[WORK INSTRUCTION]
Set down the data that follows, exactly and completely.

[INPUT DATA]
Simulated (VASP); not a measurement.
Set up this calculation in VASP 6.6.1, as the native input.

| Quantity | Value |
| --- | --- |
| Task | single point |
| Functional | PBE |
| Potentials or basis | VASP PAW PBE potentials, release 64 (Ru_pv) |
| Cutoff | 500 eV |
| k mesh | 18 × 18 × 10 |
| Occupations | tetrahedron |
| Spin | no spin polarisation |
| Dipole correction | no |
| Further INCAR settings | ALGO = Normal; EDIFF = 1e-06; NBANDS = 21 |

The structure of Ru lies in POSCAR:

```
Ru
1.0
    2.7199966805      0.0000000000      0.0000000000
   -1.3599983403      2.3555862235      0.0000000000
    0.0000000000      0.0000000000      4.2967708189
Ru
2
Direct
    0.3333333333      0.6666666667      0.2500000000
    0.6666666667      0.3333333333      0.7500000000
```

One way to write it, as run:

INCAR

[EXERCISE OUTPUT]
Simulated (VASP); not a measurement.
Set up this calculation in VASP 6.6.1, as the native input.

| Quantity | Value |
| --- | --- |
| Task | single point |
| Functional | PBE |
| Potentials or basis | VASP PAW PBE potentials, release 64 (Ru_pv) |
| Cutoff | 500 eV |
| k mesh | 18 × 18 × 10 |
| Occupations | tetrahedron |
| Spin | no spin polarisation |
| Dipole correction | no |
| Further INCAR settings | ALGO = Normal; EDIFF = 1e-06; NBANDS = 21 |

The structure of Ru lies in POSCAR:

```
Ru
1.0
    2.7199966805      0.0000000000      0.0000000000
   -1.3599983403      2.3555862235      0.0000000000
    0.0000000000      0.0000000000      4.2967708189
Ru
2
Direct
    0.3333333333      0.6666666667      0.2500000000
    0.6666666667      0.3333333333      0.7500000000
```

One way to write it, as run:

INCAR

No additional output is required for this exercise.